WORK TASK —
Your answer should be the lines from the start of the records through the line with "Functionals compared on", copied word for word.

(DATA SECTION begins)
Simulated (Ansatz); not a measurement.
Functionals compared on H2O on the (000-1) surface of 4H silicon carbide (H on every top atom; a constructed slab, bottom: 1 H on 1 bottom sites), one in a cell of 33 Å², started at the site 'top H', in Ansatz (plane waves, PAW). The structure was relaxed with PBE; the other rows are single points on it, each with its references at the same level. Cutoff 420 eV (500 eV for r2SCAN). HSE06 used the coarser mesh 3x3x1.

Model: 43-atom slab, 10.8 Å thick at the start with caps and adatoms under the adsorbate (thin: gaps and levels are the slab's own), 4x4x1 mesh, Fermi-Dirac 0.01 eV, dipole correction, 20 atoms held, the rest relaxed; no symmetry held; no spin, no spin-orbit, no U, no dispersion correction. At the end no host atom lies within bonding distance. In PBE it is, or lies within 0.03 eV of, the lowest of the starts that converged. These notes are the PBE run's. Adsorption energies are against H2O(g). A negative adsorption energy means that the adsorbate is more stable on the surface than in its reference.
(DATA SECTION ends)

PROBLEM SOLUTION —
Simulated (Ansatz); not a measurement.
Functionals compared on H2O on the (000-1) surface of 4H silicon carbide (H on every top atom; a constructed slab, bottom: 1 H on 1 bottom sites), one in a cell of 33 Å², started at the site 'top H', in Ansatz (plane waves, PAW). The structure was relaxed with PBE; the other rows are single points on it, each with its references at the same level. Cutoff 420 eV (500 eV for r2SCAN). HSE06 used the coarser mesh 3x3x1.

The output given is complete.